ACTION ITEM
Please print the records below exactly as they are.

(RECORDS PROVIDED begins)
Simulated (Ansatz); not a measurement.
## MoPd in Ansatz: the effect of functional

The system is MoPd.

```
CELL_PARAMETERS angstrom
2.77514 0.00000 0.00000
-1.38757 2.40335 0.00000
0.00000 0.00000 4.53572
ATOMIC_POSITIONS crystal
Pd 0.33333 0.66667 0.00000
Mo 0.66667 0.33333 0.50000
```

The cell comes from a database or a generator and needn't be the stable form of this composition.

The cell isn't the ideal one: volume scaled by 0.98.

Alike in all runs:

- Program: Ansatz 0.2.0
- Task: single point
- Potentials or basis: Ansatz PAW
(RECORDS PROVIDED ends)

EXERCISE RESULT
Simulated (Ansatz); not a measurement.
## MoPd in Ansatz: the effect of functional

The system is MoPd.

```
CELL_PARAMETERS angstrom
2.77514 0.00000 0.00000
-1.38757 2.40335 0.00000
0.00000 0.00000 4.53572
ATOMIC_POSITIONS crystal
Pd 0.33333 0.66667 0.00000
Mo 0.66667 0.33333 0.50000
```

The cell comes from a database or a generator and needn't be the stable form of this composition.

The cell isn't the ideal one: volume scaled by 0.98.

Alike in all runs:

- Program: Ansatz 0.2.0
- Task: single point
- Potentials or basis: Ansatz PAW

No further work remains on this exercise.